Top of RAW DATA
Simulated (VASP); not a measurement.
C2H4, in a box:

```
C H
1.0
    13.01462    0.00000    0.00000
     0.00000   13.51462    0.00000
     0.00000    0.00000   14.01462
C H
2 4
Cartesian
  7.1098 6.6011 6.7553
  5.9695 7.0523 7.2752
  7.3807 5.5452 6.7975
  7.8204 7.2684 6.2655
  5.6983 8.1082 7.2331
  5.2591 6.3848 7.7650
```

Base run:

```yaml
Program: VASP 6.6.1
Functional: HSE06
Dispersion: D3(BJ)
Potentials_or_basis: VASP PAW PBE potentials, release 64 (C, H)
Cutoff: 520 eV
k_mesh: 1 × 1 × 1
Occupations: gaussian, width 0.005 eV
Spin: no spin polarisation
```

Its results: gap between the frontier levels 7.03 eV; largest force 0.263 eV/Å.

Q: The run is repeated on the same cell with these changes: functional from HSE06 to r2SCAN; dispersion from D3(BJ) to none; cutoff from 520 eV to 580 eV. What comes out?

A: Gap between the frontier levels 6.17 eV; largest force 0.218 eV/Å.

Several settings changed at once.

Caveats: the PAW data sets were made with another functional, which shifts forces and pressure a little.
Bottom of RAW DATA

▸ **WORK INSTRUCTION**:
Reproduce the records above exactly.

▸ **SOLUTION**:
Simulated (VASP); not a measurement.
C2H4, in a box:

```
C H
1.0
    13.01462    0.00000    0.00000
     0.00000   13.51462    0.00000
     0.00000    0.00000   14.01462
C H
2 4
Cartesian
  7.1098 6.6011 6.7553
  5.9695 7.0523 7.2752
  7.3807 5.5452 6.7975
  7.8204 7.2684 6.2655
  5.6983 8.1082 7.2331
  5.2591 6.3848 7.7650
```

Base run:

```yaml
Program: VASP 6.6.1
Functional: HSE06
Dispersion: D3(BJ)
Potentials_or_basis: VASP PAW PBE potentials, release 64 (C, H)
Cutoff: 520 eV
k_mesh: 1 × 1 × 1
Occupations: gaussian, width 0.005 eV
Spin: no spin polarisation
```

Its results: gap between the frontier levels 7.03 eV; largest force 0.263 eV/Å.

Q: The run is repeated on the same cell with these changes: functional from HSE06 to r2SCAN; dispersion from D3(BJ) to none; cutoff from 520 eV to 580 eV. What comes out?

A: Gap between the frontier levels 6.17 eV; largest force 0.218 eV/Å.

Several settings changed at once.

Caveats: the PAW data sets were made with another functional, which shifts forces and pressure a little.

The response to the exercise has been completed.